◆ WORK REQUEST
Transcribe exactly the span of lines that begins the records and ends with the line holding "27.3 | 0.0 |", both boundary lines included.

◆ SOURCE DATA
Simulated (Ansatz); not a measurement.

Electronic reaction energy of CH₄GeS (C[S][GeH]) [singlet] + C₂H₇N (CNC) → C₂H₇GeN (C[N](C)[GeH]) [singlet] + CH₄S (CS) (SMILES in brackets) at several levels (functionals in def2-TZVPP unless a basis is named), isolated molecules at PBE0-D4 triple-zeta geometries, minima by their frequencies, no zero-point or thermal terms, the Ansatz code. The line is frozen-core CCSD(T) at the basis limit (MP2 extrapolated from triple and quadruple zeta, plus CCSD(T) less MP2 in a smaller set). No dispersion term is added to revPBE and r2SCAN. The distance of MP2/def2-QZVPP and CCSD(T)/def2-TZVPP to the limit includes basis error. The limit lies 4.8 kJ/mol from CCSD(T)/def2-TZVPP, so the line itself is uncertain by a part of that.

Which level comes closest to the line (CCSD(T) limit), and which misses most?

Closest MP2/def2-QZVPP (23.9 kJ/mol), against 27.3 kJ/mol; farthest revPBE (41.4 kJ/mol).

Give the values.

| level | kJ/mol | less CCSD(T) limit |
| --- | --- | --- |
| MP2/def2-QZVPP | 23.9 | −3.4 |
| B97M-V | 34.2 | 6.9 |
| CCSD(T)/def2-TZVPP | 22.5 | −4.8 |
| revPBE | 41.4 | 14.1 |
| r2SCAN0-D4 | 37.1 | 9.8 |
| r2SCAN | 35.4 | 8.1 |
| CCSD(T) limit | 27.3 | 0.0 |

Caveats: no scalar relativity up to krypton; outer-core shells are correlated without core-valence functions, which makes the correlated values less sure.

◆ YOUR SOLUTION
Simulated (Ansatz); not a measurement.

Electronic reaction energy of CH₄GeS (C[S][GeH]) [singlet] + C₂H₇N (CNC) → C₂H₇GeN (C[N](C)[GeH]) [singlet] + CH₄S (CS) (SMILES in brackets) at several levels (functionals in def2-TZVPP unless a basis is named), isolated molecules at PBE0-D4 triple-zeta geometries, minima by their frequencies, no zero-point or thermal terms, the Ansatz code. The line is frozen-core CCSD(T) at the basis limit (MP2 extrapolated from triple and quadruple zeta, plus CCSD(T) less MP2 in a smaller set). No dispersion term is added to revPBE and r2SCAN. The distance of MP2/def2-QZVPP and CCSD(T)/def2-TZVPP to the limit includes basis error. The limit lies 4.8 kJ/mol from CCSD(T)/def2-TZVPP, so the line itself is uncertain by a part of that.

Which level comes closest to the line (CCSD(T) limit), and which misses most?

Closest MP2/def2-QZVPP (23.9 kJ/mol), against 27.3 kJ/mol; farthest revPBE (41.4 kJ/mol).

Give the values.

| level | kJ/mol | less CCSD(T) limit |
| --- | --- | --- |
| MP2/def2-QZVPP | 23.9 | −3.4 |
| B97M-V | 34.2 | 6.9 |
| CCSD(T)/def2-TZVPP | 22.5 | −4.8 |
| revPBE | 41.4 | 14.1 |
| r2SCAN0-D4 | 37.1 | 9.8 |
| r2SCAN | 35.4 | 8.1 |
| CCSD(T) limit | 27.3 | 0.0 |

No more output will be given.